◆ REQUIREMENT: Using the records below, give again exactly the lines from the line that contains "# FeSi with" through the line that contains "VASP 6.6.1, plane", both ends included, and only those.

====== GIVEN RECORDS
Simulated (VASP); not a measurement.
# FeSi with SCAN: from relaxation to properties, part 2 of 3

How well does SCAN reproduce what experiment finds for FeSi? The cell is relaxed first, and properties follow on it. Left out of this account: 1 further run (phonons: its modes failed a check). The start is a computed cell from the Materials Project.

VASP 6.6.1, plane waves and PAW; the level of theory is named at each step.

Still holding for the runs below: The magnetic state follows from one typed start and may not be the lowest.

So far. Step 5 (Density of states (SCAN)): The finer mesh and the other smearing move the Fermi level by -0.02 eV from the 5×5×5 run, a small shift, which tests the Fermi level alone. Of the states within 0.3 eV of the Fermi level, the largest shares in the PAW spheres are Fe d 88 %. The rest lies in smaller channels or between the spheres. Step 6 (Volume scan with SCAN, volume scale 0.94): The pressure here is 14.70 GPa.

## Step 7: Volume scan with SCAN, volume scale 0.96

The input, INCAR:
============

◆ YOUR SOLUTION:
# FeSi with SCAN: from relaxation to properties, part 2 of 3

How well does SCAN reproduce what experiment finds for FeSi? The cell is relaxed first, and properties follow on it. Left out of this account: 1 further run (phonons: its modes failed a check). The start is a computed cell from the Materials Project.

VASP 6.6.1, plane waves and PAW; the level of theory is named at each step.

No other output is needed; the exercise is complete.